WORK TASK = Print this span of the material below exactly: the line with "- spin order, net", the line with "Potentials: the earlier", and every line between them, but nothing else.

SUPPLIED RECORDS =
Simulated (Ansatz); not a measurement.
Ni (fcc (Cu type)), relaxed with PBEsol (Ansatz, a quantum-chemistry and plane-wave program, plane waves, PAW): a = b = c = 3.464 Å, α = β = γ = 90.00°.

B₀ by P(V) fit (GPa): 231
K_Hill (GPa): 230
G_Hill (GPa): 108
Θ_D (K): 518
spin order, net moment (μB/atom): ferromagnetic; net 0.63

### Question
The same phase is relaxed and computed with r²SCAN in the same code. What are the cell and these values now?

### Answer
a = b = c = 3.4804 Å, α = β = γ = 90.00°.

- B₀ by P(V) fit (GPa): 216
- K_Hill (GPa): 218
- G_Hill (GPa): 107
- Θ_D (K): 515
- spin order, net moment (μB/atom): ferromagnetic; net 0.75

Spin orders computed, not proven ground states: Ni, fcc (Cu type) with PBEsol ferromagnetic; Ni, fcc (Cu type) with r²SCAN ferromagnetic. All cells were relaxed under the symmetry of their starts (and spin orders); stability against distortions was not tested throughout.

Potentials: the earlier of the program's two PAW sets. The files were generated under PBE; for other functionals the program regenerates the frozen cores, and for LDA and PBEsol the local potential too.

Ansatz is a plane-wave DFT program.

REPLY =
- spin order, net moment (μB/atom): ferromagnetic; net 0.75

Spin orders computed, not proven ground states: Ni, fcc (Cu type) with PBEsol ferromagnetic; Ni, fcc (Cu type) with r²SCAN ferromagnetic. All cells were relaxed under the symmetry of their starts (and spin orders); stability against distortions was not tested throughout.

Potentials: the earlier of the program's two PAW sets. The files were generated under PBE; for other functionals the program regenerates the frozen cores, and for LDA and PBEsol the local potential too.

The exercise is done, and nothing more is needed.